* * * * * * * * *

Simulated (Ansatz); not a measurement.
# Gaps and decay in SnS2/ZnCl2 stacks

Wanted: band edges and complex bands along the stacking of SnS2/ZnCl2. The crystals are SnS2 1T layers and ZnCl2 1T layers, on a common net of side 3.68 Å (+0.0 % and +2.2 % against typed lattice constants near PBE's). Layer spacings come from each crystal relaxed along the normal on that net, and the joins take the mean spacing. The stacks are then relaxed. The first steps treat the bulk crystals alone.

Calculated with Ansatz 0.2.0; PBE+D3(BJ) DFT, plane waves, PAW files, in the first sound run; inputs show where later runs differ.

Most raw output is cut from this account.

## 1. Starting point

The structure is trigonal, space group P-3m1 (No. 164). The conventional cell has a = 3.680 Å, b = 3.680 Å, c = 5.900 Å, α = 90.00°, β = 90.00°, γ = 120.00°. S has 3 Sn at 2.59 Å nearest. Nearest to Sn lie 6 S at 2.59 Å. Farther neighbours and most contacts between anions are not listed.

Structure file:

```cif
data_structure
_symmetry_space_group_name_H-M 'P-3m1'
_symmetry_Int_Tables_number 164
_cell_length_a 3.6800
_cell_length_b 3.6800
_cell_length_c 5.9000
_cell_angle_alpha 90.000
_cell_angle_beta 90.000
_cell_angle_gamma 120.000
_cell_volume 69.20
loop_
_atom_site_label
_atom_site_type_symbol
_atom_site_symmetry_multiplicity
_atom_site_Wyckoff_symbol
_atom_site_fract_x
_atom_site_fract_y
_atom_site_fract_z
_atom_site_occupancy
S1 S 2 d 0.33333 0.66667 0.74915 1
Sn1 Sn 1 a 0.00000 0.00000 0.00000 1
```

* * * * * * * * *

• **ACTIVITY**: Every entry is to be restated word for word, with nothing dropped.

• **RESPONSE BOX**:
Simulated (Ansatz); not a measurement.
# Gaps and decay in SnS2/ZnCl2 stacks

Wanted: band edges and complex bands along the stacking of SnS2/ZnCl2. The crystals are SnS2 1T layers and ZnCl2 1T layers, on a common net of side 3.68 Å (+0.0 % and +2.2 % against typed lattice constants near PBE's). Layer spacings come from each crystal relaxed along the normal on that net, and the joins take the mean spacing. The stacks are then relaxed. The first steps treat the bulk crystals alone.

Calculated with Ansatz 0.2.0; PBE+D3(BJ) DFT, plane waves, PAW files, in the first sound run; inputs show where later runs differ.

Most raw output is cut from this account.

## 1. Starting point

The structure is trigonal, space group P-3m1 (No. 164). The conventional cell has a = 3.680 Å, b = 3.680 Å, c = 5.900 Å, α = 90.00°, β = 90.00°, γ = 120.00°. S has 3 Sn at 2.59 Å nearest. Nearest to Sn lie 6 S at 2.59 Å. Farther neighbours and most contacts between anions are not listed.

Structure file:

```cif
data_structure
_symmetry_space_group_name_H-M 'P-3m1'
_symmetry_Int_Tables_number 164
_cell_length_a 3.6800
_cell_length_b 3.6800
_cell_length_c 5.9000
_cell_angle_alpha 90.000
_cell_angle_beta 90.000
_cell_angle_gamma 120.000
_cell_volume 69.20
loop_
_atom_site_label
_atom_site_type_symbol
_atom_site_symmetry_multiplicity
_atom_site_Wyckoff_symbol
_atom_site_fract_x
_atom_site_fract_y
_atom_site_fract_z
_atom_site_occupancy
S1 S 2 d 0.33333 0.66667 0.74915 1
Sn1 Sn 1 a 0.00000 0.00000 0.00000 1
```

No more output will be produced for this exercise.